# WORK REQUEST
What you need to produce from the material below is an exact transcription of the lines from the one with "What does a" through the one with "## (1) The starting structure", both included, and no other line.

# DATASET EXCERPTS
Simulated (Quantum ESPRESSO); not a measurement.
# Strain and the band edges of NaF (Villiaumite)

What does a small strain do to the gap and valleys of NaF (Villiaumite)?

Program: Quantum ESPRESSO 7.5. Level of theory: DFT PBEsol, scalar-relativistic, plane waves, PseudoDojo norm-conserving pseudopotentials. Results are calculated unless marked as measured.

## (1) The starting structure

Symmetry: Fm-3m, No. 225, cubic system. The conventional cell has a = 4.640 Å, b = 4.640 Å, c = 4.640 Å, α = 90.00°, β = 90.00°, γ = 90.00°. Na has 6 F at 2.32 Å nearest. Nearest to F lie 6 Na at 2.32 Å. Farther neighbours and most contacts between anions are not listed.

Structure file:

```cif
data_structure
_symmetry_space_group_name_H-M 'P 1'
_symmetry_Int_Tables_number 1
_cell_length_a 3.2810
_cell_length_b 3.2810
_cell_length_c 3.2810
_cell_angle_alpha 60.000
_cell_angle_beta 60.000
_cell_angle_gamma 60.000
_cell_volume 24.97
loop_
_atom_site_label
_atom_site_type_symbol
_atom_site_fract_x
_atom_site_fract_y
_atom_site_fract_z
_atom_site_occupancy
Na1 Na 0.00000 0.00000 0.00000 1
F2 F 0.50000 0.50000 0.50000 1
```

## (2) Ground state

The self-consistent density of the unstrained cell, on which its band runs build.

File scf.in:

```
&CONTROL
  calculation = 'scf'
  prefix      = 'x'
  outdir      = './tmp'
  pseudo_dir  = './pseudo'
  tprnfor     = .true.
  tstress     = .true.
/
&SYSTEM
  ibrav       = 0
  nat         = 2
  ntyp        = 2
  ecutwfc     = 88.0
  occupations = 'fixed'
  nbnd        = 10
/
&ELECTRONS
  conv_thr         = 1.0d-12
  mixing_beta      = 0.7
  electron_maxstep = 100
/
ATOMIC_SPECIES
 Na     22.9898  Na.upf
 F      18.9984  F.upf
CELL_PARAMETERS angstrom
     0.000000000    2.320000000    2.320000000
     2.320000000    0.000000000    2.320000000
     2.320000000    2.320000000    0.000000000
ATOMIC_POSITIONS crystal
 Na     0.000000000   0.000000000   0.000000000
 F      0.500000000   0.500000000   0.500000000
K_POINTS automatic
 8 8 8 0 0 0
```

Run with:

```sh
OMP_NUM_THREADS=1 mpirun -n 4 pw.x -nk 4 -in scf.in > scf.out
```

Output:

# ANSWER BOX
What does a small strain do to the gap and valleys of NaF (Villiaumite)?

Program: Quantum ESPRESSO 7.5. Level of theory: DFT PBEsol, scalar-relativistic, plane waves, PseudoDojo norm-conserving pseudopotentials. Results are calculated unless marked as measured.

## (1) The starting structure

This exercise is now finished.